- WORK ITEM: In the listing below, the line containing "The pressure is its mean diagonal, 0.10 GPa." marks the end; copy exactly every line from the first through that one.

- DATA EXTRACT:
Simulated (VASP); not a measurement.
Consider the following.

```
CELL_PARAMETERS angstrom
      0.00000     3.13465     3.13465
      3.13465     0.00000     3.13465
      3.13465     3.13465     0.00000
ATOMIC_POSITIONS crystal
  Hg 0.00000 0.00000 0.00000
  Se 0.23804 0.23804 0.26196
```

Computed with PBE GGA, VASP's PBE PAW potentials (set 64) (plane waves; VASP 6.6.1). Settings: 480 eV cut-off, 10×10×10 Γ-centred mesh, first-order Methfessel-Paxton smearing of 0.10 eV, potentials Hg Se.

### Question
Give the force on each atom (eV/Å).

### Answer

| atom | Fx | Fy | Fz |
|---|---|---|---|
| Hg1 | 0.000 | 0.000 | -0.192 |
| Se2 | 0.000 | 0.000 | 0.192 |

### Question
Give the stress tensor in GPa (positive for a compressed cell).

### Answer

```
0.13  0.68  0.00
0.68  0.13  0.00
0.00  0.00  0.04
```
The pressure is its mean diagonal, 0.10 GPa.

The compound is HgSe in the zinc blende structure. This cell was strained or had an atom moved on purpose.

- ANSWER AREA:
Simulated (VASP); not a measurement.
Consider the following.

```
CELL_PARAMETERS angstrom
      0.00000     3.13465     3.13465
      3.13465     0.00000     3.13465
      3.13465     3.13465     0.00000
ATOMIC_POSITIONS crystal
  Hg 0.00000 0.00000 0.00000
  Se 0.23804 0.23804 0.26196
```

Computed with PBE GGA, VASP's PBE PAW potentials (set 64) (plane waves; VASP 6.6.1). Settings: 480 eV cut-off, 10×10×10 Γ-centred mesh, first-order Methfessel-Paxton smearing of 0.10 eV, potentials Hg Se.

### Question
Give the force on each atom (eV/Å).

### Answer

| atom | Fx | Fy | Fz |
|---|---|---|---|
| Hg1 | 0.000 | 0.000 | -0.192 |
| Se2 | 0.000 | 0.000 | 0.192 |

### Question
Give the stress tensor in GPa (positive for a compressed cell).

### Answer

```
0.13  0.68  0.00
0.68  0.13  0.00
0.00  0.00  0.04
```
The pressure is its mean diagonal, 0.10 GPa.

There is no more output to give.